> **WORK ORDER**: Of the entries below, restate word for word only the section that runs from the line with "Cutoff | 600 eV |" to the line with "It took 64 s", counting both ends.

##### PROVIDED MATERIAL #####
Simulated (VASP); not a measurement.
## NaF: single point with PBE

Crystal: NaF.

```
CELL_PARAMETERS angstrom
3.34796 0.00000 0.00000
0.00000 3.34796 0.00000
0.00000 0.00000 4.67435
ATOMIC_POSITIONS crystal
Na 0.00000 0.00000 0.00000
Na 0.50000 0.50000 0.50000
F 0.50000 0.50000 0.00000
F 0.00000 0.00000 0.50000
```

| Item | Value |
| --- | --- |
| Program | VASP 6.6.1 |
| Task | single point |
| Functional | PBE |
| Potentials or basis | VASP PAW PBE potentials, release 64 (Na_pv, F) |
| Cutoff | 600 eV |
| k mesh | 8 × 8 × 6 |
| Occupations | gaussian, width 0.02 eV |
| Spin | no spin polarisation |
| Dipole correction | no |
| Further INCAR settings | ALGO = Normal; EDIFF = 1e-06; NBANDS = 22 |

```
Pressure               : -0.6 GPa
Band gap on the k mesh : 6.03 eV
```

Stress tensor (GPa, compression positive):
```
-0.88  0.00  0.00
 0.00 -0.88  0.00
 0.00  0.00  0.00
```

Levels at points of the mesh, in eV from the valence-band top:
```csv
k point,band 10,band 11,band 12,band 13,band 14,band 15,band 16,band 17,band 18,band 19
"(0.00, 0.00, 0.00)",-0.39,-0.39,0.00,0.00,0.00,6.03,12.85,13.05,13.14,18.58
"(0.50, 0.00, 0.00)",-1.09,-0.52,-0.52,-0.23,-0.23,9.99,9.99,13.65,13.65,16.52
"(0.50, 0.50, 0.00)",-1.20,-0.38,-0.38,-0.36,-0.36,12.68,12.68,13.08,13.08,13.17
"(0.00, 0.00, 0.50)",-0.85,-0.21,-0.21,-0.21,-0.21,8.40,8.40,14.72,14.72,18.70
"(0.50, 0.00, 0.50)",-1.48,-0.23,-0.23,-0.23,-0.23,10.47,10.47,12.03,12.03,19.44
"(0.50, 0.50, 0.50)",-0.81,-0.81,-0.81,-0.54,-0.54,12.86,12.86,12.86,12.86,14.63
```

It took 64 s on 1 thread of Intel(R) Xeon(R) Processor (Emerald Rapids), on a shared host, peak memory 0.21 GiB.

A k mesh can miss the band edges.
#####

> **TASK RESULT**:
| Cutoff | 600 eV |
| k mesh | 8 × 8 × 6 |
| Occupations | gaussian, width 0.02 eV |
| Spin | no spin polarisation |
| Dipole correction | no |
| Further INCAR settings | ALGO = Normal; EDIFF = 1e-06; NBANDS = 22 |

```
Pressure               : -0.6 GPa
Band gap on the k mesh : 6.03 eV
```

Stress tensor (GPa, compression positive):
```
-0.88  0.00  0.00
 0.00 -0.88  0.00
 0.00  0.00  0.00
```

Levels at points of the mesh, in eV from the valence-band top:
```csv
k point,band 10,band 11,band 12,band 13,band 14,band 15,band 16,band 17,band 18,band 19
"(0.00, 0.00, 0.00)",-0.39,-0.39,0.00,0.00,0.00,6.03,12.85,13.05,13.14,18.58
"(0.50, 0.00, 0.00)",-1.09,-0.52,-0.52,-0.23,-0.23,9.99,9.99,13.65,13.65,16.52
"(0.50, 0.50, 0.00)",-1.20,-0.38,-0.38,-0.36,-0.36,12.68,12.68,13.08,13.08,13.17
"(0.00, 0.00, 0.50)",-0.85,-0.21,-0.21,-0.21,-0.21,8.40,8.40,14.72,14.72,18.70
"(0.50, 0.00, 0.50)",-1.48,-0.23,-0.23,-0.23,-0.23,10.47,10.47,12.03,12.03,19.44
"(0.50, 0.50, 0.50)",-0.81,-0.81,-0.81,-0.54,-0.54,12.86,12.86,12.86,12.86,14.63
```

It took 64 s on 1 thread of Intel(R) Xeon(R) Processor (Emerald Rapids), on a shared host, peak memory 0.21 GiB.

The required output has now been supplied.